● ● ● ●

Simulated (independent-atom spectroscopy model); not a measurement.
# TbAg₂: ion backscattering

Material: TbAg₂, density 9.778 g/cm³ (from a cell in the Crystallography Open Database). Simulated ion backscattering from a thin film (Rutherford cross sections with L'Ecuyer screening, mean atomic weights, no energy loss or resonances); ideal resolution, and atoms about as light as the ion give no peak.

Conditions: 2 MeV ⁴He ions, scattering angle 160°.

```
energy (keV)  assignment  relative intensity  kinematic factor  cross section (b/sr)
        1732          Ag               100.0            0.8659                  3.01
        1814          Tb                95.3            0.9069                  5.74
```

● ● ● ●

▸ **Required action**
Reproduce exactly the entries above, limited to the lines from the one with "# TbAg₂: ion backscattering" through the one with "Material: TbAg₂, density", both included.

▸ **Task response**
# TbAg₂: ion backscattering

Material: TbAg₂, density 9.778 g/cm³ (from a cell in the Crystallography Open Database). Simulated ion backscattering from a thin film (Rutherford cross sections with L'Ecuyer screening, mean atomic weights, no energy loss or resonances); ideal resolution, and atoms about as light as the ion give no peak.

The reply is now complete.